• Assignment:
Write out each record below, word for word.

• Entries shown:
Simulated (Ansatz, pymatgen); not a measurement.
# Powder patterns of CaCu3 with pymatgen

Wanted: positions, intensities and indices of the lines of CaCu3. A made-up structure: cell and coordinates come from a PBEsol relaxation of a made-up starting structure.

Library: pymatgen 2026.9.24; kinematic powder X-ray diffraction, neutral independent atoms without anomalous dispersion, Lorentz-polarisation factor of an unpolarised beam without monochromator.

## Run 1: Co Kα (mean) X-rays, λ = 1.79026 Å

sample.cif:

• Worked solution:
Simulated (Ansatz, pymatgen); not a measurement.
# Powder patterns of CaCu3 with pymatgen

Wanted: positions, intensities and indices of the lines of CaCu3. A made-up structure: cell and coordinates come from a PBEsol relaxation of a made-up starting structure.

Library: pymatgen 2026.9.24; kinematic powder X-ray diffraction, neutral independent atoms without anomalous dispersion, Lorentz-polarisation factor of an unpolarised beam without monochromator.

## Run 1: Co Kα (mean) X-rays, λ = 1.79026 Å

sample.cif:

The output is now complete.